Retype every entry exactly, down to the last character.

Dataset content:
++++

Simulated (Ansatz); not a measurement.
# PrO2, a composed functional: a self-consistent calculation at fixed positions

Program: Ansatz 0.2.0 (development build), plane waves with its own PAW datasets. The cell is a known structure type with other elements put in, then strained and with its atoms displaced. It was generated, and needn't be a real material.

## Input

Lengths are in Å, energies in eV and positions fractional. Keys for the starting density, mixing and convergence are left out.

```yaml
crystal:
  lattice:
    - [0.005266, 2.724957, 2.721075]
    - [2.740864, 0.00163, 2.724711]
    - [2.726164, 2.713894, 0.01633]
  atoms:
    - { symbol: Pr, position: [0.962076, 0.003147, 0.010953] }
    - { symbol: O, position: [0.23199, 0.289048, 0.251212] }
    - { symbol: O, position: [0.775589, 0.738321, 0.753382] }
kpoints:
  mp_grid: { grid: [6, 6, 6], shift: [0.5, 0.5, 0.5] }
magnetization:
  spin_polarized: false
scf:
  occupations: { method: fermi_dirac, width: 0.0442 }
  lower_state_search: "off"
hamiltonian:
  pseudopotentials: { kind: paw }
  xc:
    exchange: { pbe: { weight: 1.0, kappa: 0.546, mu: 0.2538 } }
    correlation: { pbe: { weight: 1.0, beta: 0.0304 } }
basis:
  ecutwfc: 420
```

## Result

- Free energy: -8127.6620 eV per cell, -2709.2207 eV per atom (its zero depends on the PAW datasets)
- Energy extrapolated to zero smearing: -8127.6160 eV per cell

++++

Worked solution:
Simulated (Ansatz); not a measurement.
# PrO2, a composed functional: a self-consistent calculation at fixed positions

Program: Ansatz 0.2.0 (development build), plane waves with its own PAW datasets. The cell is a known structure type with other elements put in, then strained and with its atoms displaced. It was generated, and needn't be a real material.

## Input

Lengths are in Å, energies in eV and positions fractional. Keys for the starting density, mixing and convergence are left out.

```yaml
crystal:
  lattice:
    - [0.005266, 2.724957, 2.721075]
    - [2.740864, 0.00163, 2.724711]
    - [2.726164, 2.713894, 0.01633]
  atoms:
    - { symbol: Pr, position: [0.962076, 0.003147, 0.010953] }
    - { symbol: O, position: [0.23199, 0.289048, 0.251212] }
    - { symbol: O, position: [0.775589, 0.738321, 0.753382] }
kpoints:
  mp_grid: { grid: [6, 6, 6], shift: [0.5, 0.5, 0.5] }
magnetization:
  spin_polarized: false
scf:
  occupations: { method: fermi_dirac, width: 0.0442 }
  lower_state_search: "off"
hamiltonian:
  pseudopotentials: { kind: paw }
  xc:
    exchange: { pbe: { weight: 1.0, kappa: 0.546, mu: 0.2538 } }
    correlation: { pbe: { weight: 1.0, beta: 0.0304 } }
basis:
  ecutwfc: 420
```

## Result

- Free energy: -8127.6620 eV per cell, -2709.2207 eV per atom (its zero depends on the PAW datasets)
- Energy extrapolated to zero smearing: -8127.6160 eV per cell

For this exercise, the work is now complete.